**** Extracted material

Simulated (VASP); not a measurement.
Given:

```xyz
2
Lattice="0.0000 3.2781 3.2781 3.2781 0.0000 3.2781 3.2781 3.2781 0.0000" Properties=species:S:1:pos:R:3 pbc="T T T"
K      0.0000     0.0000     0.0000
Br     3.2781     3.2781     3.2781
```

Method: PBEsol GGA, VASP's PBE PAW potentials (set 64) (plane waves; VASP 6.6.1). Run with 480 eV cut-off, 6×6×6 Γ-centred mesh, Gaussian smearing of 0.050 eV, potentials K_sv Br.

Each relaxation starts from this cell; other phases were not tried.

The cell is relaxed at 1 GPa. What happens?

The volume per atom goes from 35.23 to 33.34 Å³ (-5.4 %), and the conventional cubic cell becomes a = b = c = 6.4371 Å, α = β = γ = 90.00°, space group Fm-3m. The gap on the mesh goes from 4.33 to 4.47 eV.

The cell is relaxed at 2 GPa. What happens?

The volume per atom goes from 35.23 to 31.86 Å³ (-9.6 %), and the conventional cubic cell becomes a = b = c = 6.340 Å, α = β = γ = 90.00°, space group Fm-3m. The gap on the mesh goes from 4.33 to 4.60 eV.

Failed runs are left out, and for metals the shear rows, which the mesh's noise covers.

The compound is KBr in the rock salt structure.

********

— Activity —
Going down the listing above, begin printing at the line with "The volume per atom goes from 35.23 to 31.86" and finish with the line with "Failed runs are", exactly as they appear.

— Written response —
The volume per atom goes from 35.23 to 31.86 Å³ (-9.6 %), and the conventional cubic cell becomes a = b = c = 6.340 Å, α = β = γ = 90.00°, space group Fm-3m. The gap on the mesh goes from 4.33 to 4.60 eV.

Failed runs are left out, and for metals the shear rows, which the mesh's noise covers.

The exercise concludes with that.